Brief
Each entry is to be restated word for word, with nothing omitted.

Recorded information
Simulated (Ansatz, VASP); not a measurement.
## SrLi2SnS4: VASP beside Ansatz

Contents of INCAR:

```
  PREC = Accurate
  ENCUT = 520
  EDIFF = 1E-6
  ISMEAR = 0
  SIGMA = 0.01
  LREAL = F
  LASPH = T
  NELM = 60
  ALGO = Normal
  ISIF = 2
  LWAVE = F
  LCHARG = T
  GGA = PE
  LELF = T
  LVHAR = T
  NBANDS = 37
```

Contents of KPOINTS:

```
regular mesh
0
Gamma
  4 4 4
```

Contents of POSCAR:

Task result
Simulated (Ansatz, VASP); not a measurement.
## SrLi2SnS4: VASP beside Ansatz

Contents of INCAR:

```
  PREC = Accurate
  ENCUT = 520
  EDIFF = 1E-6
  ISMEAR = 0
  SIGMA = 0.01
  LREAL = F
  LASPH = T
  NELM = 60
  ALGO = Normal
  ISIF = 2
  LWAVE = F
  LCHARG = T
  GGA = PE
  LELF = T
  LVHAR = T
  NBANDS = 37
```

Contents of KPOINTS:

```
regular mesh
0
Gamma
  4 4 4
```

Contents of POSCAR:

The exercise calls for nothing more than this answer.